EXTRACTED MATERIAL:
☆ ☆ ☆ ☆ ☆
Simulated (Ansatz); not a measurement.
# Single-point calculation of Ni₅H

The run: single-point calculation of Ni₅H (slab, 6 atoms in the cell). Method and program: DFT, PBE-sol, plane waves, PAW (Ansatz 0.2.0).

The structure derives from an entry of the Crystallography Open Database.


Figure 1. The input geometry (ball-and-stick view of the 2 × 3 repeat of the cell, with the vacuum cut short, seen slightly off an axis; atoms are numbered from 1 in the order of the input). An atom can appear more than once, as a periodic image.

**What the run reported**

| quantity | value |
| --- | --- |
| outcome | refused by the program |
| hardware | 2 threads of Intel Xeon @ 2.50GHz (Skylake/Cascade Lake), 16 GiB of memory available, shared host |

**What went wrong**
☆ ☆ ☆ ☆ ☆

Give back every entry exactly.

Simulated (Ansatz); not a measurement.
# Single-point calculation of Ni₅H

The run: single-point calculation of Ni₅H (slab, 6 atoms in the cell). Method and program: DFT, PBE-sol, plane waves, PAW (Ansatz 0.2.0).

The structure derives from an entry of the Crystallography Open Database.


Figure 1. The input geometry (ball-and-stick view of the 2 × 3 repeat of the cell, with the vacuum cut short, seen slightly off an axis; atoms are numbered from 1 in the order of the input). An atom can appear more than once, as a periodic image.

**What the run reported**

| quantity | value |
| --- | --- |
| outcome | refused by the program |
| hardware | 2 threads of Intel Xeon @ 2.50GHz (Skylake/Cascade Lake), 16 GiB of memory available, shared host |

**What went wrong**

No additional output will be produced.